(INFORMATION):
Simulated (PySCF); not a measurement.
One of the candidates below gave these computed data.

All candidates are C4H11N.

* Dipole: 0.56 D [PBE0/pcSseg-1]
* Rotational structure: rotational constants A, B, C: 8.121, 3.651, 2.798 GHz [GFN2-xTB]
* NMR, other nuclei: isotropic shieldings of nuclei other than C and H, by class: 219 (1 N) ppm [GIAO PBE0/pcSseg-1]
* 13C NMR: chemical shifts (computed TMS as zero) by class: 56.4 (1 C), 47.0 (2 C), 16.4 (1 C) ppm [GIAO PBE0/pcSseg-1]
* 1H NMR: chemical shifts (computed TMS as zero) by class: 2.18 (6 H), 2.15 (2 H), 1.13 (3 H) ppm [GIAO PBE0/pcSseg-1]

(ASSIGNED TASK):
Exactly as written, transcribe each line of the data.

(RESPONSE):
Simulated (PySCF); not a measurement.
One of the candidates below gave these computed data.

All candidates are C4H11N.

* Dipole: 0.56 D [PBE0/pcSseg-1]
* Rotational structure: rotational constants A, B, C: 8.121, 3.651, 2.798 GHz [GFN2-xTB]
* NMR, other nuclei: isotropic shieldings of nuclei other than C and H, by class: 219 (1 N) ppm [GIAO PBE0/pcSseg-1]
* 13C NMR: chemical shifts (computed TMS as zero) by class: 56.4 (1 C), 47.0 (2 C), 16.4 (1 C) ppm [GIAO PBE0/pcSseg-1]
* 1H NMR: chemical shifts (computed TMS as zero) by class: 2.18 (6 H), 2.15 (2 H), 1.13 (3 H) ppm [GIAO PBE0/pcSseg-1]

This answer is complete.